- **WORK REQUEST**
Copy every line of the material precisely.

━━━ GIVEN INFORMATION

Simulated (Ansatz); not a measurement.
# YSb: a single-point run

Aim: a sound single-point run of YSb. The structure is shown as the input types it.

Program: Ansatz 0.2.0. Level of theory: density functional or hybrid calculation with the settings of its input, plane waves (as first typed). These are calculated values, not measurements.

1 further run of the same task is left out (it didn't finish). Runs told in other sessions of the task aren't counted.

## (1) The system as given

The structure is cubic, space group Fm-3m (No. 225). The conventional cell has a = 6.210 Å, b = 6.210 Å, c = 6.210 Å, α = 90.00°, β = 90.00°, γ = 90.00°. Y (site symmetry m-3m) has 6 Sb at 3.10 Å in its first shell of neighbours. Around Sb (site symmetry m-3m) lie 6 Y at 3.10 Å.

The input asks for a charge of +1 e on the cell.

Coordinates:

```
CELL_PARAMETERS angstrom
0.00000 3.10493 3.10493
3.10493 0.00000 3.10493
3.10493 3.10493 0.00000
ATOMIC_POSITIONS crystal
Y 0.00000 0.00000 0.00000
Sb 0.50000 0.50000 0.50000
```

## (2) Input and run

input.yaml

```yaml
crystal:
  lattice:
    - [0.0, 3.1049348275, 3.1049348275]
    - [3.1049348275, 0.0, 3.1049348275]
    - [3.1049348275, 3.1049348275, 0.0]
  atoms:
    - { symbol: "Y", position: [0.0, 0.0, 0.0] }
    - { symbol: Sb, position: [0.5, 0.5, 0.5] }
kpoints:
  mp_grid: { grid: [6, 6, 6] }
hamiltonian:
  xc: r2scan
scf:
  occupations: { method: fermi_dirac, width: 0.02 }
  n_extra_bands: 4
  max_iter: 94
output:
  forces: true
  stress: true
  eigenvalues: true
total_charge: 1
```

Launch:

━━━━━━

- **WRITTEN RESPONSE**
Simulated (Ansatz); not a measurement.
# YSb: a single-point run

Aim: a sound single-point run of YSb. The structure is shown as the input types it.

Program: Ansatz 0.2.0. Level of theory: density functional or hybrid calculation with the settings of its input, plane waves (as first typed). These are calculated values, not measurements.

1 further run of the same task is left out (it didn't finish). Runs told in other sessions of the task aren't counted.

## (1) The system as given

The structure is cubic, space group Fm-3m (No. 225). The conventional cell has a = 6.210 Å, b = 6.210 Å, c = 6.210 Å, α = 90.00°, β = 90.00°, γ = 90.00°. Y (site symmetry m-3m) has 6 Sb at 3.10 Å in its first shell of neighbours. Around Sb (site symmetry m-3m) lie 6 Y at 3.10 Å.

The input asks for a charge of +1 e on the cell.

Coordinates:

```
CELL_PARAMETERS angstrom
0.00000 3.10493 3.10493
3.10493 0.00000 3.10493
3.10493 3.10493 0.00000
ATOMIC_POSITIONS crystal
Y 0.00000 0.00000 0.00000
Sb 0.50000 0.50000 0.50000
```

## (2) Input and run

input.yaml

```yaml
crystal:
  lattice:
    - [0.0, 3.1049348275, 3.1049348275]
    - [3.1049348275, 0.0, 3.1049348275]
    - [3.1049348275, 3.1049348275, 0.0]
  atoms:
    - { symbol: "Y", position: [0.0, 0.0, 0.0] }
    - { symbol: Sb, position: [0.5, 0.5, 0.5] }
kpoints:
  mp_grid: { grid: [6, 6, 6] }
hamiltonian:
  xc: r2scan
scf:
  occupations: { method: fermi_dirac, width: 0.02 }
  n_extra_bands: 4
  max_iter: 94
output:
  forces: true
  stress: true
  eigenvalues: true
total_charge: 1
```

Launch:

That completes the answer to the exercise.